§ **REQUIRED ACTION**
Down to the last character, transcribe every record.

§ **GIVEN INFORMATION**
╔══
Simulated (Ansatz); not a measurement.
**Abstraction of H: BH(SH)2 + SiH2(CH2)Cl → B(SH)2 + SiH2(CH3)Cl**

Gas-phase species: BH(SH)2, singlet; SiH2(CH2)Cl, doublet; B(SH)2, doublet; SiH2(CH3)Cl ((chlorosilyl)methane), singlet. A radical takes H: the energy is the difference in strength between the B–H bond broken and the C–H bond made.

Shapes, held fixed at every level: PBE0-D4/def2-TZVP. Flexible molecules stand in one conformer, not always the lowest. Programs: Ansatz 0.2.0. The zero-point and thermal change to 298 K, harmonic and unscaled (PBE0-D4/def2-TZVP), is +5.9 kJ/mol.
╚══

§ **WRITTEN REPLY**
Simulated (Ansatz); not a measurement.
**Abstraction of H: BH(SH)2 + SiH2(CH2)Cl → B(SH)2 + SiH2(CH3)Cl**

Gas-phase species: BH(SH)2, singlet; SiH2(CH2)Cl, doublet; B(SH)2, doublet; SiH2(CH3)Cl ((chlorosilyl)methane), singlet. A radical takes H: the energy is the difference in strength between the B–H bond broken and the C–H bond made.

Shapes, held fixed at every level: PBE0-D4/def2-TZVP. Flexible molecules stand in one conformer, not always the lowest. Programs: Ansatz 0.2.0. The zero-point and thermal change to 298 K, harmonic and unscaled (PBE0-D4/def2-TZVP), is +5.9 kJ/mol.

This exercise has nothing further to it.